- Opening Delimiter -

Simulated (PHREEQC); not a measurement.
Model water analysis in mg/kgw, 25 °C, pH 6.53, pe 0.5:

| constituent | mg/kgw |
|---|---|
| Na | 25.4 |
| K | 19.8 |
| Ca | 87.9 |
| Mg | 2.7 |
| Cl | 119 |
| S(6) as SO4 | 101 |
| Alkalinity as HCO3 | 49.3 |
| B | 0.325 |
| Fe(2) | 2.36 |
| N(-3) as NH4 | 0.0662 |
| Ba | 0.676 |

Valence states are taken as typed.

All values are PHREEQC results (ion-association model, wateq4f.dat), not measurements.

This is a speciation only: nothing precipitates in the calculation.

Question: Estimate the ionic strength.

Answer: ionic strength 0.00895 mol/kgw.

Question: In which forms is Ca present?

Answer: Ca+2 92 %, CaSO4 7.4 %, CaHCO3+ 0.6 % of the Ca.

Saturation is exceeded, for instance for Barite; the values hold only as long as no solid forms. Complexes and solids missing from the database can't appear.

- Closing Delimiter -

Nothing in the material may change; reproduce it all.

- _Expected answer_
Simulated (PHREEQC); not a measurement.
Model water analysis in mg/kgw, 25 °C, pH 6.53, pe 0.5:

| constituent | mg/kgw |
|---|---|
| Na | 25.4 |
| K | 19.8 |
| Ca | 87.9 |
| Mg | 2.7 |
| Cl | 119 |
| S(6) as SO4 | 101 |
| Alkalinity as HCO3 | 49.3 |
| B | 0.325 |
| Fe(2) | 2.36 |
| N(-3) as NH4 | 0.0662 |
| Ba | 0.676 |

Valence states are taken as typed.

All values are PHREEQC results (ion-association model, wateq4f.dat), not measurements.

This is a speciation only: nothing precipitates in the calculation.

Question: Estimate the ionic strength.

Answer: ionic strength 0.00895 mol/kgw.

Question: In which forms is Ca present?

Answer: Ca+2 92 %, CaSO4 7.4 %, CaHCO3+ 0.6 % of the Ca.

Saturation is exceeded, for instance for Barite; the values hold only as long as no solid forms. Complexes and solids missing from the database can't appear.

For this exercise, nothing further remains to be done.